********
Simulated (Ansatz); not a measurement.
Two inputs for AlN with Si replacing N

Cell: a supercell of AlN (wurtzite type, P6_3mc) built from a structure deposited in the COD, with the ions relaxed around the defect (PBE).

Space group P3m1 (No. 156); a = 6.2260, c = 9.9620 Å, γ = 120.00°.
********

Every entry, from top to bottom, should be repeated word for word.

Simulated (Ansatz); not a measurement.
Two inputs for AlN with Si replacing N

Cell: a supercell of AlN (wurtzite type, P6_3mc) built from a structure deposited in the COD, with the ions relaxed around the defect (PBE).

Space group P3m1 (No. 156); a = 6.2260, c = 9.9620 Å, γ = 120.00°.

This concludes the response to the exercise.